Activity —
From the entries below, return only the lines starting at the one that contains "1 | 15.08 |" and ending at the one that contains "2 | 15.14 |", exactly as they stand.

Provided information —
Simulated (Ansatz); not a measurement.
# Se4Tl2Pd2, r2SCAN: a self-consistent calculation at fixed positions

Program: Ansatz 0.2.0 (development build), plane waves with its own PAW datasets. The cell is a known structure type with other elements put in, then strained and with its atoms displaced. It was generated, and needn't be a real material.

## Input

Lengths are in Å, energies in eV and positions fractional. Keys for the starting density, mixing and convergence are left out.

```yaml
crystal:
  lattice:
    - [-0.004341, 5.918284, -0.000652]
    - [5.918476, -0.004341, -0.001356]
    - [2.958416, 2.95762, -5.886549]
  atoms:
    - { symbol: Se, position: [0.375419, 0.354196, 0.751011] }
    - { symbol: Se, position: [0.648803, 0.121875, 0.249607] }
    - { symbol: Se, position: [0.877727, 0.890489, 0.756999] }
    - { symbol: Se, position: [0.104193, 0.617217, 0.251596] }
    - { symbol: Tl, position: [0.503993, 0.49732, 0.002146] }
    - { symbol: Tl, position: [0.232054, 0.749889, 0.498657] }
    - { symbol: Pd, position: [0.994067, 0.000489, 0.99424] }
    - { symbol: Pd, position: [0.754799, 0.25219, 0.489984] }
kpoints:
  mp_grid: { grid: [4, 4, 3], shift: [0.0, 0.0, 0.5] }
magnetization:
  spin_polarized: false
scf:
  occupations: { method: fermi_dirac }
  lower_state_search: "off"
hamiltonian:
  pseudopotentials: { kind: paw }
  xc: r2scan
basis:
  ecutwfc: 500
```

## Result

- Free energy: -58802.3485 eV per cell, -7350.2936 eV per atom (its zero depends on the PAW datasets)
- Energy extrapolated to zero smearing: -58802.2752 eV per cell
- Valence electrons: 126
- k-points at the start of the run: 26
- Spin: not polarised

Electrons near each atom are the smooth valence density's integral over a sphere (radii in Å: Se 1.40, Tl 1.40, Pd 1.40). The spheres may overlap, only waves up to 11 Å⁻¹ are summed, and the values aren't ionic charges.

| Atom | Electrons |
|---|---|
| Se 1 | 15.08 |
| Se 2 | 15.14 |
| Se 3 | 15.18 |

Result —
| Se 1 | 15.08 |
| Se 2 | 15.14 |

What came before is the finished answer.